ENTRIES PROVIDED Block Start

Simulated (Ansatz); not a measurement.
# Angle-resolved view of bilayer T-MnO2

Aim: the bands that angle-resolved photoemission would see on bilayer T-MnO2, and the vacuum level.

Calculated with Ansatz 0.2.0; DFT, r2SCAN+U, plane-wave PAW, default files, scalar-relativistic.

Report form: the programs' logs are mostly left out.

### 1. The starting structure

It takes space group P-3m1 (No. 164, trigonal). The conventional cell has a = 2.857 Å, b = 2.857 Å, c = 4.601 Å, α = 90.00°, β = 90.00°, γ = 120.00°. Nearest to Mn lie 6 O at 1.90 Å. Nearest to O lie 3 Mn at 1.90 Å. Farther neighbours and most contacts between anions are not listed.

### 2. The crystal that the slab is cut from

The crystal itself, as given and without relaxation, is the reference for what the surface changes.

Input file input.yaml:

ENTRIES PROVIDED Block End

## WORK TASK:
Go through the data above and return every line exactly.

## REPLY:
Simulated (Ansatz); not a measurement.
# Angle-resolved view of bilayer T-MnO2

Aim: the bands that angle-resolved photoemission would see on bilayer T-MnO2, and the vacuum level.

Calculated with Ansatz 0.2.0; DFT, r2SCAN+U, plane-wave PAW, default files, scalar-relativistic.

Report form: the programs' logs are mostly left out.

### 1. The starting structure

It takes space group P-3m1 (No. 164, trigonal). The conventional cell has a = 2.857 Å, b = 2.857 Å, c = 4.601 Å, α = 90.00°, β = 90.00°, γ = 120.00°. Nearest to Mn lie 6 O at 1.90 Å. Nearest to O lie 3 Mn at 1.90 Å. Farther neighbours and most contacts between anions are not listed.

### 2. The crystal that the slab is cut from

The crystal itself, as given and without relaxation, is the reference for what the surface changes.

Input file input.yaml:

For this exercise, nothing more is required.